[Start of Attachment]

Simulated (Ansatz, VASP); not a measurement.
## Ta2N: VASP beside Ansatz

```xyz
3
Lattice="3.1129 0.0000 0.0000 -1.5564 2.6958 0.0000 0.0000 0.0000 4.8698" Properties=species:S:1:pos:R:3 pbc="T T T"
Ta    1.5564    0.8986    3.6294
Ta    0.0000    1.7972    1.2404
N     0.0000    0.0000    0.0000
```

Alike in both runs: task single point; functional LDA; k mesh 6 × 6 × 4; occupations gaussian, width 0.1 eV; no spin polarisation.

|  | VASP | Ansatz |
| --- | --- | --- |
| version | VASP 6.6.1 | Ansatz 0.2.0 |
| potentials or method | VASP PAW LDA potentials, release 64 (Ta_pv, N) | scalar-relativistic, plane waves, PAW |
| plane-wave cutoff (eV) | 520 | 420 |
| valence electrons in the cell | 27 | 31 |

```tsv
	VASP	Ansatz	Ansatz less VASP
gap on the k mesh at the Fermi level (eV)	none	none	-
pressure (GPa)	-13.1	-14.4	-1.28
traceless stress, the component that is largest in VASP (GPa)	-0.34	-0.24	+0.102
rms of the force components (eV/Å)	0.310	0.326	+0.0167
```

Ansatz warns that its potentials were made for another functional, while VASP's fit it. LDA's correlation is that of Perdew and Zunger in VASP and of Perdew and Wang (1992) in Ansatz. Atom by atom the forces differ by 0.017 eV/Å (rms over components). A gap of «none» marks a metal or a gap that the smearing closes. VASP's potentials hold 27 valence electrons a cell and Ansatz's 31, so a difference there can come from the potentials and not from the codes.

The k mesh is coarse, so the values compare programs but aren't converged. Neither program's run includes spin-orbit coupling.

[End of Attachment]

Activity: Repeat the material word for word from its opening line up to and including the line containing "Ansatz warns that".

Answer box:
Simulated (Ansatz, VASP); not a measurement.
## Ta2N: VASP beside Ansatz

```xyz
3
Lattice="3.1129 0.0000 0.0000 -1.5564 2.6958 0.0000 0.0000 0.0000 4.8698" Properties=species:S:1:pos:R:3 pbc="T T T"
Ta    1.5564    0.8986    3.6294
Ta    0.0000    1.7972    1.2404
N     0.0000    0.0000    0.0000
```

Alike in both runs: task single point; functional LDA; k mesh 6 × 6 × 4; occupations gaussian, width 0.1 eV; no spin polarisation.

|  | VASP | Ansatz |
| --- | --- | --- |
| version | VASP 6.6.1 | Ansatz 0.2.0 |
| potentials or method | VASP PAW LDA potentials, release 64 (Ta_pv, N) | scalar-relativistic, plane waves, PAW |
| plane-wave cutoff (eV) | 520 | 420 |
| valence electrons in the cell | 27 | 31 |

```tsv
	VASP	Ansatz	Ansatz less VASP
gap on the k mesh at the Fermi level (eV)	none	none	-
pressure (GPa)	-13.1	-14.4	-1.28
traceless stress, the component that is largest in VASP (GPa)	-0.34	-0.24	+0.102
rms of the force components (eV/Å)	0.310	0.326	+0.0167
```

Ansatz warns that its potentials were made for another functional, while VASP's fit it. LDA's correlation is that of Perdew and Zunger in VASP and of Perdew and Wang (1992) in Ansatz. Atom by atom the forces differ by 0.017 eV/Å (rms over components). A gap of «none» marks a metal or a gap that the smearing closes. VASP's potentials hold 27 valence electrons a cell and Ansatz's 31, so a difference there can come from the potentials and not from the codes.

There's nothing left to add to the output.